▸ **Work item**: Exactly reproduce the data from its first line through the line with "It belongs to", leaving out every line after it.

▸ **Entries supplied**:
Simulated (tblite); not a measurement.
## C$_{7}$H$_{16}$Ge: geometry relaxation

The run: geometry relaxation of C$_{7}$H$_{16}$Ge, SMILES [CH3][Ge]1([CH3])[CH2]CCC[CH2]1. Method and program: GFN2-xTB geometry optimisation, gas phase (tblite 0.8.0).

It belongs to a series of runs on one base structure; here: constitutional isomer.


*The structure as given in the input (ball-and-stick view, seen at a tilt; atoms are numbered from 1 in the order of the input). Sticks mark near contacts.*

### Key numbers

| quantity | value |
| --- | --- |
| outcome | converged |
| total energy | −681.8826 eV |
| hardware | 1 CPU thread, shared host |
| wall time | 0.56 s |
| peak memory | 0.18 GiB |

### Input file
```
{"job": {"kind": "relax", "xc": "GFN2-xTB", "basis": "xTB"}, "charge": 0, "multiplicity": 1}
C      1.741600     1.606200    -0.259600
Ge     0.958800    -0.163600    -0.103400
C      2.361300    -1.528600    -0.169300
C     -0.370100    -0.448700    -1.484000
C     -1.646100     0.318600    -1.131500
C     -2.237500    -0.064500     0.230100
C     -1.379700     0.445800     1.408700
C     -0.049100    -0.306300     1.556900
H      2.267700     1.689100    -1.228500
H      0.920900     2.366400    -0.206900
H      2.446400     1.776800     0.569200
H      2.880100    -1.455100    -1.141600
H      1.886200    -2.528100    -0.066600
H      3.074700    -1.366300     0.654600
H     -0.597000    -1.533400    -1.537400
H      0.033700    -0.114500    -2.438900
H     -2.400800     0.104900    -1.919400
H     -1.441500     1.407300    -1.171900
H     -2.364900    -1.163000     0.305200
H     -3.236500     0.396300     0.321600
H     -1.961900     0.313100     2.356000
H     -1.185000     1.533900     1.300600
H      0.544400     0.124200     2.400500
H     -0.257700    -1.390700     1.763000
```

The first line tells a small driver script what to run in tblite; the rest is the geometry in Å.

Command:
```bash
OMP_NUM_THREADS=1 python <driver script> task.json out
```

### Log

▸ **Your solution**:
Simulated (tblite); not a measurement.
## C$_{7}$H$_{16}$Ge: geometry relaxation

The run: geometry relaxation of C$_{7}$H$_{16}$Ge, SMILES [CH3][Ge]1([CH3])[CH2]CCC[CH2]1. Method and program: GFN2-xTB geometry optimisation, gas phase (tblite 0.8.0).

It belongs to a series of runs on one base structure; here: constitutional isomer.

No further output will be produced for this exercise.